> [DATA EXTRACT]:
--

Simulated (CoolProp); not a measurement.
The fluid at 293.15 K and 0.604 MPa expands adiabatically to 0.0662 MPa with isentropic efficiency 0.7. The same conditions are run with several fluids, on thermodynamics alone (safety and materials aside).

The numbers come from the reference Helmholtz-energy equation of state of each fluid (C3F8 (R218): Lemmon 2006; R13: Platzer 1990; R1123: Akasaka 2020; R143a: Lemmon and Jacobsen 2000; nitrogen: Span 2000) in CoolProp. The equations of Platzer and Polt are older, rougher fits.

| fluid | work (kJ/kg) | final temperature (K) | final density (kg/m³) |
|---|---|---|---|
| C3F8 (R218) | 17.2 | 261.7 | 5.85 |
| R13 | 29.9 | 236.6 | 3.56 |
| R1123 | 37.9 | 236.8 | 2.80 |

--

Would you restate the material above word for word?

> [TASK RESPONSE]:
Simulated (CoolProp); not a measurement.
The fluid at 293.15 K and 0.604 MPa expands adiabatically to 0.0662 MPa with isentropic efficiency 0.7. The same conditions are run with several fluids, on thermodynamics alone (safety and materials aside).

The numbers come from the reference Helmholtz-energy equation of state of each fluid (C3F8 (R218): Lemmon 2006; R13: Platzer 1990; R1123: Akasaka 2020; R143a: Lemmon and Jacobsen 2000; nitrogen: Span 2000) in CoolProp. The equations of Platzer and Polt are older, rougher fits.

| fluid | work (kJ/kg) | final temperature (K) | final density (kg/m³) |
|---|---|---|---|
| C3F8 (R218) | 17.2 | 261.7 | 5.85 |
| R13 | 29.9 | 236.6 | 3.56 |
| R1123 | 37.9 | 236.8 | 2.80 |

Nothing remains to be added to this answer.